WORK INSTRUCTION: Retype all of the entries exactly as they appear.

*** INFORMATION SHOWN ***

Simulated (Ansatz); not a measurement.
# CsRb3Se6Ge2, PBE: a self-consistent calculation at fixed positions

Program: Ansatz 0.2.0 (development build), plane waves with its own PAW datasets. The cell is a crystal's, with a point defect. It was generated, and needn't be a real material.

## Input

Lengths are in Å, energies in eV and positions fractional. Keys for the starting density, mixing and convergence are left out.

***

WRITTEN SOLUTION:
Simulated (Ansatz); not a measurement.
# CsRb3Se6Ge2, PBE: a self-consistent calculation at fixed positions

Program: Ansatz 0.2.0 (development build), plane waves with its own PAW datasets. The cell is a crystal's, with a point defect. It was generated, and needn't be a real material.

## Input

Lengths are in Å, energies in eV and positions fractional. Keys for the starting density, mixing and convergence are left out.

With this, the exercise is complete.